From the first line of the records through the line containing "[Logs are printed", retype every line exactly and nothing else.

===== Given information
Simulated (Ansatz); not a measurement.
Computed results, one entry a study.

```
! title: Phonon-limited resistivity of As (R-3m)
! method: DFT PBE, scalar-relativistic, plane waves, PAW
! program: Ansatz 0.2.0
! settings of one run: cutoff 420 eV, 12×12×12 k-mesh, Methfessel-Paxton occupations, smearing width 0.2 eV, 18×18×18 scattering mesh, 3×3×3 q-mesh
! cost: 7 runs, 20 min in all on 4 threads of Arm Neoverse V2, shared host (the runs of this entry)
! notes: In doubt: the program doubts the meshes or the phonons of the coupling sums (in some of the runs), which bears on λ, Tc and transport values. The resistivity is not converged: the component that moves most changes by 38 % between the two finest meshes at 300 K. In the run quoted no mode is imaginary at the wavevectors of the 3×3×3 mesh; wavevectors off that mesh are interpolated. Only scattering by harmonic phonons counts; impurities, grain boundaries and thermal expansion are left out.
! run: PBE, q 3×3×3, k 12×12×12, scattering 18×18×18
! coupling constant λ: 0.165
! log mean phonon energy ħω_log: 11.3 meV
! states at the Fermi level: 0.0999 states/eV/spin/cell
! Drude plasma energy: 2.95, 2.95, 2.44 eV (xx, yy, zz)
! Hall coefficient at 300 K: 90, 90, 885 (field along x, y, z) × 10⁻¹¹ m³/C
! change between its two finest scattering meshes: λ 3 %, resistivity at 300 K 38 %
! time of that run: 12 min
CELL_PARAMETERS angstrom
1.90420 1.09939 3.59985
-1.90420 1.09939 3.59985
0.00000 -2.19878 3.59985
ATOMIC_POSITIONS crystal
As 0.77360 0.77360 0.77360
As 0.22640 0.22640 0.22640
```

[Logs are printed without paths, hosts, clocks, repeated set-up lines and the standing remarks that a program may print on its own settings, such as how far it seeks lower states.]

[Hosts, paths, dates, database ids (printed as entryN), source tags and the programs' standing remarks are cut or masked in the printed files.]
==========

- Expected answer:
Simulated (Ansatz); not a measurement.
Computed results, one entry a study.

```
! title: Phonon-limited resistivity of As (R-3m)
! method: DFT PBE, scalar-relativistic, plane waves, PAW
! program: Ansatz 0.2.0
! settings of one run: cutoff 420 eV, 12×12×12 k-mesh, Methfessel-Paxton occupations, smearing width 0.2 eV, 18×18×18 scattering mesh, 3×3×3 q-mesh
! cost: 7 runs, 20 min in all on 4 threads of Arm Neoverse V2, shared host (the runs of this entry)
! notes: In doubt: the program doubts the meshes or the phonons of the coupling sums (in some of the runs), which bears on λ, Tc and transport values. The resistivity is not converged: the component that moves most changes by 38 % between the two finest meshes at 300 K. In the run quoted no mode is imaginary at the wavevectors of the 3×3×3 mesh; wavevectors off that mesh are interpolated. Only scattering by harmonic phonons counts; impurities, grain boundaries and thermal expansion are left out.
! run: PBE, q 3×3×3, k 12×12×12, scattering 18×18×18
! coupling constant λ: 0.165
! log mean phonon energy ħω_log: 11.3 meV
! states at the Fermi level: 0.0999 states/eV/spin/cell
! Drude plasma energy: 2.95, 2.95, 2.44 eV (xx, yy, zz)
! Hall coefficient at 300 K: 90, 90, 885 (field along x, y, z) × 10⁻¹¹ m³/C
! change between its two finest scattering meshes: λ 3 %, resistivity at 300 K 38 %
! time of that run: 12 min
CELL_PARAMETERS angstrom
1.90420 1.09939 3.59985
-1.90420 1.09939 3.59985
0.00000 -2.19878 3.59985
ATOMIC_POSITIONS crystal
As 0.77360 0.77360 0.77360
As 0.22640 0.22640 0.22640
```

[Logs are printed without paths, hosts, clocks, repeated set-up lines and the standing remarks that a program may print on its own settings, such as how far it seeks lower states.]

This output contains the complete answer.